• [Requirement]:
Repeat only the lines below from the one containing "Cell: a computed" through the one containing "0.7500 | 0.7495 |", inclusive, exactly as written.

• [Entries shown]:
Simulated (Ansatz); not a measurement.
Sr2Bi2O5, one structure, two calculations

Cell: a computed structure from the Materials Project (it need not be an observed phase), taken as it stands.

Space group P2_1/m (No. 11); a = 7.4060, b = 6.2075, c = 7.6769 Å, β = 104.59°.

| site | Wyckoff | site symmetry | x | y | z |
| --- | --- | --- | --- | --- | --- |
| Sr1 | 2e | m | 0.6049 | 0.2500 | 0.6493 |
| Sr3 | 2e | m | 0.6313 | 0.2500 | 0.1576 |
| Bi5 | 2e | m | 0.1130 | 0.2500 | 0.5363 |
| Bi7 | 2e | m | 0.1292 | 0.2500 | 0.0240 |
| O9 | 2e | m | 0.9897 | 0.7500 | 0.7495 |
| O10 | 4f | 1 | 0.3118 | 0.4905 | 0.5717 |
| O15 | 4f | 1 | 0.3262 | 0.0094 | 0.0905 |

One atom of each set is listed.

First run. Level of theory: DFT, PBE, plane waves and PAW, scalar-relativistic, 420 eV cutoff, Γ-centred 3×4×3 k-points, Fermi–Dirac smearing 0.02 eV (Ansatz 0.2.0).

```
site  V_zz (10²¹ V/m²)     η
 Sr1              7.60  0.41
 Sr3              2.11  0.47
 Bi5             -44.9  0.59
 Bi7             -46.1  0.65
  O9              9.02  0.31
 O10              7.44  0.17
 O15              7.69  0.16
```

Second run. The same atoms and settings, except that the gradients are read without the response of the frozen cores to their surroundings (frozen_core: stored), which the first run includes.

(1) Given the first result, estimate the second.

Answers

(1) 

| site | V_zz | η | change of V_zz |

• [Solution]:
Cell: a computed structure from the Materials Project (it need not be an observed phase), taken as it stands.

Space group P2_1/m (No. 11); a = 7.4060, b = 6.2075, c = 7.6769 Å, β = 104.59°.

| site | Wyckoff | site symmetry | x | y | z |
| --- | --- | --- | --- | --- | --- |
| Sr1 | 2e | m | 0.6049 | 0.2500 | 0.6493 |
| Sr3 | 2e | m | 0.6313 | 0.2500 | 0.1576 |
| Bi5 | 2e | m | 0.1130 | 0.2500 | 0.5363 |
| Bi7 | 2e | m | 0.1292 | 0.2500 | 0.0240 |
| O9 | 2e | m | 0.9897 | 0.7500 | 0.7495 |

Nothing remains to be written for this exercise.